Dataset extract

-*-*-

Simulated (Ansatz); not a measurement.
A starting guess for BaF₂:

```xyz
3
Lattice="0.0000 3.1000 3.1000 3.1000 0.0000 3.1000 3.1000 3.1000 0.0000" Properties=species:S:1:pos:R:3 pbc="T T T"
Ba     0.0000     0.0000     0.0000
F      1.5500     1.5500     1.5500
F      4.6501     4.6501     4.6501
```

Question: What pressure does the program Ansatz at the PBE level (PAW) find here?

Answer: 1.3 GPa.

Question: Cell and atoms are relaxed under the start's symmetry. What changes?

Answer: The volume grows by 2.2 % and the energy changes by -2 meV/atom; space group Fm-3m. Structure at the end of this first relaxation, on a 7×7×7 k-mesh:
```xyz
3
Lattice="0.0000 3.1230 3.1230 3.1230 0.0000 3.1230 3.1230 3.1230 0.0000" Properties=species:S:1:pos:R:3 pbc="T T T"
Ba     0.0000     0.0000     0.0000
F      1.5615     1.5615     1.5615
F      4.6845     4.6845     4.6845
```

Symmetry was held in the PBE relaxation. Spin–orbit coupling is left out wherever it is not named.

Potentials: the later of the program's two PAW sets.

-*-*-

Work request
Look above for the line holding "Answer: The volume" and the line holding "Symmetry was held". Retype both, and every line between them, word for word and nothing else.

Problem solution
Answer: The volume grows by 2.2 % and the energy changes by -2 meV/atom; space group Fm-3m. Structure at the end of this first relaxation, on a 7×7×7 k-mesh:
```xyz
3
Lattice="0.0000 3.1230 3.1230 3.1230 0.0000 3.1230 3.1230 3.1230 0.0000" Properties=species:S:1:pos:R:3 pbc="T T T"
Ba     0.0000     0.0000     0.0000
F      1.5615     1.5615     1.5615
F      4.6845     4.6845     4.6845
```

Symmetry was held in the PBE relaxation. Spin–orbit coupling is left out wherever it is not named.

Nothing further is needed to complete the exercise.